• **Information supplied**:

== Segment start ==

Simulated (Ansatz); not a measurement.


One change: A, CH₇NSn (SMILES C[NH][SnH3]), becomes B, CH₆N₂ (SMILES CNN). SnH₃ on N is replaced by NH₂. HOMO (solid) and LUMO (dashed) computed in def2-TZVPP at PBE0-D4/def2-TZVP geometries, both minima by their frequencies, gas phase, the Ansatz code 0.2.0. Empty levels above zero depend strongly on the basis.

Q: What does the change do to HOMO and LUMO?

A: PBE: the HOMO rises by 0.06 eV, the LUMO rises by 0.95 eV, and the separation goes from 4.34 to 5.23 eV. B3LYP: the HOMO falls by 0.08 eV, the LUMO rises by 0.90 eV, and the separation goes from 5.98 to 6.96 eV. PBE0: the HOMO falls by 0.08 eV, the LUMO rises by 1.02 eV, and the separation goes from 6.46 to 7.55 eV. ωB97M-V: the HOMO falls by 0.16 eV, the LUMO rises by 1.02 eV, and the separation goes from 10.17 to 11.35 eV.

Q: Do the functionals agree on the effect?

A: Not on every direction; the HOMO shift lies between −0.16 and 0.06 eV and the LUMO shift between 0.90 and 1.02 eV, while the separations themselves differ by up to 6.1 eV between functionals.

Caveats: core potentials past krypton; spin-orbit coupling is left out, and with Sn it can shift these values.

== Segment end ==

• **Brief**: The lines of the data, from the first through the one containing "Q: What does the change do to HOMO and LUMO?", are to be transcribed exactly.

• **Task response**:
Simulated (Ansatz); not a measurement.


One change: A, CH₇NSn (SMILES C[NH][SnH3]), becomes B, CH₆N₂ (SMILES CNN). SnH₃ on N is replaced by NH₂. HOMO (solid) and LUMO (dashed) computed in def2-TZVPP at PBE0-D4/def2-TZVP geometries, both minima by their frequencies, gas phase, the Ansatz code 0.2.0. Empty levels above zero depend strongly on the basis.

Q: What does the change do to HOMO and LUMO?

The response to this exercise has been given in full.